> _BRIEF_: Starting from the first line below, repeat the data exactly through to the last.

[MATERIAL SHOWN — start]

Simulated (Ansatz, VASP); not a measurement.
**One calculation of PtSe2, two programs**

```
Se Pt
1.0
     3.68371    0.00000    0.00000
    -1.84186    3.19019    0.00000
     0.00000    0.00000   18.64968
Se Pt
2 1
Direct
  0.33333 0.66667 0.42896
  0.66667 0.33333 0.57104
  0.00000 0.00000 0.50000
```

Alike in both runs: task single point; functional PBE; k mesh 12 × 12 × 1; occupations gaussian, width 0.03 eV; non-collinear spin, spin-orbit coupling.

[MATERIAL SHOWN — finish]

> _ANSWER AREA_:
Simulated (Ansatz, VASP); not a measurement.
**One calculation of PtSe2, two programs**

```
Se Pt
1.0
     3.68371    0.00000    0.00000
    -1.84186    3.19019    0.00000
     0.00000    0.00000   18.64968
Se Pt
2 1
Direct
  0.33333 0.66667 0.42896
  0.66667 0.33333 0.57104
  0.00000 0.00000 0.50000
```

Alike in both runs: task single point; functional PBE; k mesh 12 × 12 × 1; occupations gaussian, width 0.03 eV; non-collinear spin, spin-orbit coupling.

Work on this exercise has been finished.